Brief: Up to and including the line that contains "Run time: 63", write out each line of the material from its first line, exactly.

Given information:
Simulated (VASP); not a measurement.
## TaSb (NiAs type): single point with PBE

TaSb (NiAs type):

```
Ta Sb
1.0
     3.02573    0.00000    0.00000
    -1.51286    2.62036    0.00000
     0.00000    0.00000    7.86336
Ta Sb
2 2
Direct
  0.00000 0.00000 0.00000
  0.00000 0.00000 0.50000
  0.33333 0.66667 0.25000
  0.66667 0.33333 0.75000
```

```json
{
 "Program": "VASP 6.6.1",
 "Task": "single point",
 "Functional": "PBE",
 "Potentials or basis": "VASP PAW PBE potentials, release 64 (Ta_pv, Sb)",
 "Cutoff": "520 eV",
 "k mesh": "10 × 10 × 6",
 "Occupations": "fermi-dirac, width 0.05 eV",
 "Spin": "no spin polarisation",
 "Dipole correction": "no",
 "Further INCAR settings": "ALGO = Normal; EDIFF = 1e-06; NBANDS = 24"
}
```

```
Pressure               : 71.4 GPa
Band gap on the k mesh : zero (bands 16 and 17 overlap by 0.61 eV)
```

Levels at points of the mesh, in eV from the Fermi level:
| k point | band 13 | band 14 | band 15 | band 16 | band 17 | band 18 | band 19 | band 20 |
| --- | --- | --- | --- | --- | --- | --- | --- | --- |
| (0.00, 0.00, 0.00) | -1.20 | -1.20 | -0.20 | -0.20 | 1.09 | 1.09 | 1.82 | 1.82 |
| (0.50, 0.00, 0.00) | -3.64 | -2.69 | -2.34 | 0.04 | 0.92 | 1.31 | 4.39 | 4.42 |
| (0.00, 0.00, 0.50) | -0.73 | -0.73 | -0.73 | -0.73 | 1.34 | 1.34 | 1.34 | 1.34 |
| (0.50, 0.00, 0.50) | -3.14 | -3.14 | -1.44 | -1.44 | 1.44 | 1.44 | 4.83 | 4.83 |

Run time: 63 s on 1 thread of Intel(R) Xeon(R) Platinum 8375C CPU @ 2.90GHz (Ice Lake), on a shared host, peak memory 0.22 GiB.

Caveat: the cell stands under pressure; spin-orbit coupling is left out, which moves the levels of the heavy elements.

Exercise solution:
Simulated (VASP); not a measurement.
## TaSb (NiAs type): single point with PBE

TaSb (NiAs type):

```
Ta Sb
1.0
     3.02573    0.00000    0.00000
    -1.51286    2.62036    0.00000
     0.00000    0.00000    7.86336
Ta Sb
2 2
Direct
  0.00000 0.00000 0.00000
  0.00000 0.00000 0.50000
  0.33333 0.66667 0.25000
  0.66667 0.33333 0.75000
```

```json
{
 "Program": "VASP 6.6.1",
 "Task": "single point",
 "Functional": "PBE",
 "Potentials or basis": "VASP PAW PBE potentials, release 64 (Ta_pv, Sb)",
 "Cutoff": "520 eV",
 "k mesh": "10 × 10 × 6",
 "Occupations": "fermi-dirac, width 0.05 eV",
 "Spin": "no spin polarisation",
 "Dipole correction": "no",
 "Further INCAR settings": "ALGO = Normal; EDIFF = 1e-06; NBANDS = 24"
}
```

```
Pressure               : 71.4 GPa
Band gap on the k mesh : zero (bands 16 and 17 overlap by 0.61 eV)
```

Levels at points of the mesh, in eV from the Fermi level:
| k point | band 13 | band 14 | band 15 | band 16 | band 17 | band 18 | band 19 | band 20 |
| --- | --- | --- | --- | --- | --- | --- | --- | --- |
| (0.00, 0.00, 0.00) | -1.20 | -1.20 | -0.20 | -0.20 | 1.09 | 1.09 | 1.82 | 1.82 |
| (0.50, 0.00, 0.00) | -3.64 | -2.69 | -2.34 | 0.04 | 0.92 | 1.31 | 4.39 | 4.42 |
| (0.00, 0.00, 0.50) | -0.73 | -0.73 | -0.73 | -0.73 | 1.34 | 1.34 | 1.34 | 1.34 |
| (0.50, 0.00, 0.50) | -3.14 | -3.14 | -1.44 | -1.44 | 1.44 | 1.44 | 4.83 | 4.83 |

Run time: 63 s on 1 thread of Intel(R) Xeon(R) Platinum 8375C CPU @ 2.90GHz (Ice Lake), on a shared host, peak memory 0.22 GiB.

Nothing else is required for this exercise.